### [Work instruction]
Write out exactly what each line says, starting with the first line below and ending on the one with "Answer: B (0.0), A (12.4), C (14.0).".

○ ○ ○ ○

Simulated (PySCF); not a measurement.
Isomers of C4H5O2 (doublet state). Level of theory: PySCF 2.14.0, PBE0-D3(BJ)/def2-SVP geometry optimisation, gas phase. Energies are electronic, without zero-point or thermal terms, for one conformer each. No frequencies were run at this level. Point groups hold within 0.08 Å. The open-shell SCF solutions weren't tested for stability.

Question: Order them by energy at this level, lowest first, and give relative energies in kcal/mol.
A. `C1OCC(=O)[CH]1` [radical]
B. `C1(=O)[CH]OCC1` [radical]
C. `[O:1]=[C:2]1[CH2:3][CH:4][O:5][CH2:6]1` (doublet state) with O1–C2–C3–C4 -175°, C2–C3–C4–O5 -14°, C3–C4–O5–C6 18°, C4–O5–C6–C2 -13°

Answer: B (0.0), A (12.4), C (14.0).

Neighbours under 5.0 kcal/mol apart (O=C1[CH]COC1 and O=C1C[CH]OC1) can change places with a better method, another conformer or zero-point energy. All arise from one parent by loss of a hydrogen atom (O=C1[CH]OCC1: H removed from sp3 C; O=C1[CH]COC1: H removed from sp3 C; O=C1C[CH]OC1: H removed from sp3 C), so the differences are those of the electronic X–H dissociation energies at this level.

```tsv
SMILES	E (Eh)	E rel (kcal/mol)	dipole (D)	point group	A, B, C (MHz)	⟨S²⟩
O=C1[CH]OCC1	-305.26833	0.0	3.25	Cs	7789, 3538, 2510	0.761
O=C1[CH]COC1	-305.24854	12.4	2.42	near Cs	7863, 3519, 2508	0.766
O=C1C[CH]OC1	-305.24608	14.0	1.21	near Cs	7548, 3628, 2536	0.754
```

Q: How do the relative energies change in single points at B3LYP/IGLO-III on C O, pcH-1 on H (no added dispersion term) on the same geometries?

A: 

○ ○ ○ ○

### [Result]
Simulated (PySCF); not a measurement.
Isomers of C4H5O2 (doublet state). Level of theory: PySCF 2.14.0, PBE0-D3(BJ)/def2-SVP geometry optimisation, gas phase. Energies are electronic, without zero-point or thermal terms, for one conformer each. No frequencies were run at this level. Point groups hold within 0.08 Å. The open-shell SCF solutions weren't tested for stability.

Question: Order them by energy at this level, lowest first, and give relative energies in kcal/mol.
A. `C1OCC(=O)[CH]1` [radical]
B. `C1(=O)[CH]OCC1` [radical]
C. `[O:1]=[C:2]1[CH2:3][CH:4][O:5][CH2:6]1` (doublet state) with O1–C2–C3–C4 -175°, C2–C3–C4–O5 -14°, C3–C4–O5–C6 18°, C4–O5–C6–C2 -13°

Answer: B (0.0), A (12.4), C (14.0).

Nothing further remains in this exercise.